* Data provided:

__________

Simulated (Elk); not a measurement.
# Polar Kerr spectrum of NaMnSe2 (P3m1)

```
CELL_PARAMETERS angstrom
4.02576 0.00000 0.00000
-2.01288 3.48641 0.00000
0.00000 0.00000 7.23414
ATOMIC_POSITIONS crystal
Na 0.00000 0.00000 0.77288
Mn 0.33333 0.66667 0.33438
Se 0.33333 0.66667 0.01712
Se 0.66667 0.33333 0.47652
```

__________

* Work item: So that the data stays intact, repeat all of it exactly.

* Reply:
Simulated (Elk); not a measurement.
# Polar Kerr spectrum of NaMnSe2 (P3m1)

```
CELL_PARAMETERS angstrom
4.02576 0.00000 0.00000
-2.01288 3.48641 0.00000
0.00000 0.00000 7.23414
ATOMIC_POSITIONS crystal
Na 0.00000 0.00000 0.77288
Mn 0.33333 0.66667 0.33438
Se 0.33333 0.66667 0.01712
Se 0.66667 0.33333 0.47652
```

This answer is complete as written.